- **DATASET RECORDS**
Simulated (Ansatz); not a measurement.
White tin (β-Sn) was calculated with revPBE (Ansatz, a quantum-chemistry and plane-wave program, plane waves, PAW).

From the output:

- **ASSIGNMENT**
All records are to be retyped precisely.

- **WRITTEN RESPONSE**
Simulated (Ansatz); not a measurement.
White tin (β-Sn) was calculated with revPBE (Ansatz, a quantum-chemistry and plane-wave program, plane waves, PAW).

From the output:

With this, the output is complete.